#### [RECORD EXTRACTS]
------------------------------------------------------------------------

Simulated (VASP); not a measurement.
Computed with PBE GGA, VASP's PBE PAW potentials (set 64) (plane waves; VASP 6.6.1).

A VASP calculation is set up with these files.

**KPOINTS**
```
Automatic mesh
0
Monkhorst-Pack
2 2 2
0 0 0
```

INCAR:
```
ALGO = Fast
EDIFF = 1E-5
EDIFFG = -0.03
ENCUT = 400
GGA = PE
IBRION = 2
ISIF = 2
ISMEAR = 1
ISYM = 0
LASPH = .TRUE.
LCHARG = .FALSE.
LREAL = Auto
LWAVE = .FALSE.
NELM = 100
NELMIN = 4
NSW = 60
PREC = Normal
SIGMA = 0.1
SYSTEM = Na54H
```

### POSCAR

------------------------------------------------------------------------

#### [REQUIREMENT]
The records above should be set down again word for word.

#### [TASK ANSWER]
Simulated (VASP); not a measurement.
Computed with PBE GGA, VASP's PBE PAW potentials (set 64) (plane waves; VASP 6.6.1).

A VASP calculation is set up with these files.

**KPOINTS**
```
Automatic mesh
0
Monkhorst-Pack
2 2 2
0 0 0
```

INCAR:
```
ALGO = Fast
EDIFF = 1E-5
EDIFFG = -0.03
ENCUT = 400
GGA = PE
IBRION = 2
ISIF = 2
ISMEAR = 1
ISYM = 0
LASPH = .TRUE.
LCHARG = .FALSE.
LREAL = Auto
LWAVE = .FALSE.
NELM = 100
NELMIN = 4
NSW = 60
PREC = Normal
SIGMA = 0.1
SYSTEM = Na54H
```

### POSCAR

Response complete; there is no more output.